Beginning with the first line of the data below, reproduce every line unchanged, ending with the line that holds "4 further runs".

#####

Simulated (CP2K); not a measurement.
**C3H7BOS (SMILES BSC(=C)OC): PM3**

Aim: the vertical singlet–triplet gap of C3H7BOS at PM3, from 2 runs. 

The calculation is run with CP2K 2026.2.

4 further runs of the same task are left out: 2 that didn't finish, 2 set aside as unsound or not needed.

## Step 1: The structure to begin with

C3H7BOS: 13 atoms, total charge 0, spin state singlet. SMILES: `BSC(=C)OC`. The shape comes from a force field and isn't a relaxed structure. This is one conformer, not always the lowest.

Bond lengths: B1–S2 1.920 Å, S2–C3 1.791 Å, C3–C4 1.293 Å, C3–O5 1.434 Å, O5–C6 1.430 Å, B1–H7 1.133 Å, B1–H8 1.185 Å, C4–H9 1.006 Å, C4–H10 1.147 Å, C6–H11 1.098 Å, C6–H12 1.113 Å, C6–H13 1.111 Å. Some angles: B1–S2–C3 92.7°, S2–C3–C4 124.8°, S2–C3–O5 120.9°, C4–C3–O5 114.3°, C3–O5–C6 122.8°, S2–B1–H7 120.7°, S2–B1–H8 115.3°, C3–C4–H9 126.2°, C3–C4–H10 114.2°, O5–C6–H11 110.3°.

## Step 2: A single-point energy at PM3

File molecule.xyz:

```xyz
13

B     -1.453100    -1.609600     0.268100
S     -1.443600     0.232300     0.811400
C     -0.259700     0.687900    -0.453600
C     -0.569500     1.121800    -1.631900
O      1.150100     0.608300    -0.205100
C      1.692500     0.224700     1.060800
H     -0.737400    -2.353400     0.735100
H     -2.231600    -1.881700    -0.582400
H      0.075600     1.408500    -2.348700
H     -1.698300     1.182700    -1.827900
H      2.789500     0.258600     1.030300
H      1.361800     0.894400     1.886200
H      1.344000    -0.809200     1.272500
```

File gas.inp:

#####

Reply
Simulated (CP2K); not a measurement.
**C3H7BOS (SMILES BSC(=C)OC): PM3**

Aim: the vertical singlet–triplet gap of C3H7BOS at PM3, from 2 runs. 

The calculation is run with CP2K 2026.2.

4 further runs of the same task are left out: 2 that didn't finish, 2 set aside as unsound or not needed.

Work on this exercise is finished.